§ WORK TASK
Please set down every entry from the listing below, word for word.

§ THE DATA
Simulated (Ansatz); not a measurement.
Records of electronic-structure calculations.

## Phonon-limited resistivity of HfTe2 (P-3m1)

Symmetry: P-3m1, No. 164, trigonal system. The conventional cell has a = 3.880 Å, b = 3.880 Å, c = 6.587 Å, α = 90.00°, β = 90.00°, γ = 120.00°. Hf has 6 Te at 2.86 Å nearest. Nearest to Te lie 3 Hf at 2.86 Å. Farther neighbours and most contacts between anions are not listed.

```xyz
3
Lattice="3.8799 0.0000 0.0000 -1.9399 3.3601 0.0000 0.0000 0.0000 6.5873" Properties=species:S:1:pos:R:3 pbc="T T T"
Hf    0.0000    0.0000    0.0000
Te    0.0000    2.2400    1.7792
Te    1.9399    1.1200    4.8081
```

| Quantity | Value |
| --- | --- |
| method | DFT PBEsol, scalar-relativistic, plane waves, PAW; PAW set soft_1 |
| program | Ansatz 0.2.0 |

§ EXERCISE RESULT
Simulated (Ansatz); not a measurement.
Records of electronic-structure calculations.

## Phonon-limited resistivity of HfTe2 (P-3m1)

Symmetry: P-3m1, No. 164, trigonal system. The conventional cell has a = 3.880 Å, b = 3.880 Å, c = 6.587 Å, α = 90.00°, β = 90.00°, γ = 120.00°. Hf has 6 Te at 2.86 Å nearest. Nearest to Te lie 3 Hf at 2.86 Å. Farther neighbours and most contacts between anions are not listed.

```xyz
3
Lattice="3.8799 0.0000 0.0000 -1.9399 3.3601 0.0000 0.0000 0.0000 6.5873" Properties=species:S:1:pos:R:3 pbc="T T T"
Hf    0.0000    0.0000    0.0000
Te    0.0000    2.2400    1.7792
Te    1.9399    1.1200    4.8081
```

| Quantity | Value |
| --- | --- |
| method | DFT PBEsol, scalar-relativistic, plane waves, PAW; PAW set soft_1 |
| program | Ansatz 0.2.0 |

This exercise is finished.